>>>>
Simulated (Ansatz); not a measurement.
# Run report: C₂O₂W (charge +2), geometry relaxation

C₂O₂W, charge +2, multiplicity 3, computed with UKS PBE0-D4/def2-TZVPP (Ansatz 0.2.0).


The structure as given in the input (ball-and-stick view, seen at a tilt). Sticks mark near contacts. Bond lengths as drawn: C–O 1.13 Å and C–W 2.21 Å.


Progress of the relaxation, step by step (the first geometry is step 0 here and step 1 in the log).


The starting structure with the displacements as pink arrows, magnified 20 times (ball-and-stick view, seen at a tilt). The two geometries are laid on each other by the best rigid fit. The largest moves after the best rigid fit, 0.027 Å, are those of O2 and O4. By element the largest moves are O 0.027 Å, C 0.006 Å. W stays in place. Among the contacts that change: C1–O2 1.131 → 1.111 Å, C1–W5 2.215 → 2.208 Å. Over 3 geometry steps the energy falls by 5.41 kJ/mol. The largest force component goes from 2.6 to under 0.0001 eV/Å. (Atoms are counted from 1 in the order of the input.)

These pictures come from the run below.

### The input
<<<<

■ Required action ■
Output the listing once more. Leave each word as it stands.

■ Answer section ■
Simulated (Ansatz); not a measurement.
# Run report: C₂O₂W (charge +2), geometry relaxation

C₂O₂W, charge +2, multiplicity 3, computed with UKS PBE0-D4/def2-TZVPP (Ansatz 0.2.0).


The structure as given in the input (ball-and-stick view, seen at a tilt). Sticks mark near contacts. Bond lengths as drawn: C–O 1.13 Å and C–W 2.21 Å.


Progress of the relaxation, step by step (the first geometry is step 0 here and step 1 in the log).


The starting structure with the displacements as pink arrows, magnified 20 times (ball-and-stick view, seen at a tilt). The two geometries are laid on each other by the best rigid fit. The largest moves after the best rigid fit, 0.027 Å, are those of O2 and O4. By element the largest moves are O 0.027 Å, C 0.006 Å. W stays in place. Among the contacts that change: C1–O2 1.131 → 1.111 Å, C1–W5 2.215 → 2.208 Å. Over 3 geometry steps the energy falls by 5.41 kJ/mol. The largest force component goes from 2.6 to under 0.0001 eV/Å. (Atoms are counted from 1 in the order of the input.)

These pictures come from the run below.

### The input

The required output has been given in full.